Content starts

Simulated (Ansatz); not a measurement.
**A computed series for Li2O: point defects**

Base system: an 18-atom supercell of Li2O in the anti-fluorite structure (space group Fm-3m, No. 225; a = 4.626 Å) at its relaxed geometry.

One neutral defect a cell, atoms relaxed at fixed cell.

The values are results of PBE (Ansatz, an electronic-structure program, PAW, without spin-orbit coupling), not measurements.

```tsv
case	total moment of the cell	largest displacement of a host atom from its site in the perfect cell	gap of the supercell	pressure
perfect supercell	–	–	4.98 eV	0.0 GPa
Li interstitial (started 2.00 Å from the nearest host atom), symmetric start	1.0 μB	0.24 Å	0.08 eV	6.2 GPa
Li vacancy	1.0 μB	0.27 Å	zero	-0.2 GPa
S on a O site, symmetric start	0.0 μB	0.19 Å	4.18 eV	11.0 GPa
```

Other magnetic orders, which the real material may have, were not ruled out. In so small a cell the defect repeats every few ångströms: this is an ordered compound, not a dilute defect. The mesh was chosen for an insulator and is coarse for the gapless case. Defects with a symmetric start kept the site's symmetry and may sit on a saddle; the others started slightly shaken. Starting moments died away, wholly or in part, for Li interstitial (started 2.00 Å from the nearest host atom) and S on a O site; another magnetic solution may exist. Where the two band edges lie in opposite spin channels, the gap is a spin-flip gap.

Content ends

■ Exercise ■
Write down, word for word, the lines above from the one containing "Li2O: point defects**" through the one containing "One neutral defect", both ends included.

■ Answer box ■
**A computed series for Li2O: point defects**

Base system: an 18-atom supercell of Li2O in the anti-fluorite structure (space group Fm-3m, No. 225; a = 4.626 Å) at its relaxed geometry.

One neutral defect a cell, atoms relaxed at fixed cell.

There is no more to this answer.